◆ Action item: Print the records exactly. Every mark must remain.

◆ Source information:
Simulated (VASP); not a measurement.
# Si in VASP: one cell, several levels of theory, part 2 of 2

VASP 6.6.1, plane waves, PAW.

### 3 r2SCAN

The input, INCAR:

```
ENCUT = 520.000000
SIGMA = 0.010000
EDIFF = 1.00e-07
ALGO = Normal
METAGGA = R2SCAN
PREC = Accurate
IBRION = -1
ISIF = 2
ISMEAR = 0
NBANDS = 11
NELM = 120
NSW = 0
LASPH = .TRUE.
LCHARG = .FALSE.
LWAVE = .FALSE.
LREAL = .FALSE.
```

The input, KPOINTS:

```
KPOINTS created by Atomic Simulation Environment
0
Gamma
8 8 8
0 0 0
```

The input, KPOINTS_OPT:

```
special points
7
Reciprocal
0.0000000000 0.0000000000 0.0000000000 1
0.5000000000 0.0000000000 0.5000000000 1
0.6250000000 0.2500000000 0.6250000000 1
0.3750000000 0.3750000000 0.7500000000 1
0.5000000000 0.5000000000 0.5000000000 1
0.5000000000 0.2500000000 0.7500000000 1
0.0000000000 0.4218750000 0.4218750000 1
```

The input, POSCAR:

◆ Written solution:
Simulated (VASP); not a measurement.
# Si in VASP: one cell, several levels of theory, part 2 of 2

VASP 6.6.1, plane waves, PAW.

### 3 r2SCAN

The input, INCAR:

```
ENCUT = 520.000000
SIGMA = 0.010000
EDIFF = 1.00e-07
ALGO = Normal
METAGGA = R2SCAN
PREC = Accurate
IBRION = -1
ISIF = 2
ISMEAR = 0
NBANDS = 11
NELM = 120
NSW = 0
LASPH = .TRUE.
LCHARG = .FALSE.
LWAVE = .FALSE.
LREAL = .FALSE.
```

The input, KPOINTS:

```
KPOINTS created by Atomic Simulation Environment
0
Gamma
8 8 8
0 0 0
```

The input, KPOINTS_OPT:

```
special points
7
Reciprocal
0.0000000000 0.0000000000 0.0000000000 1
0.5000000000 0.0000000000 0.5000000000 1
0.6250000000 0.2500000000 0.6250000000 1
0.3750000000 0.3750000000 0.7500000000 1
0.5000000000 0.5000000000 0.5000000000 1
0.5000000000 0.2500000000 0.7500000000 1
0.0000000000 0.4218750000 0.4218750000 1
```

The input, POSCAR:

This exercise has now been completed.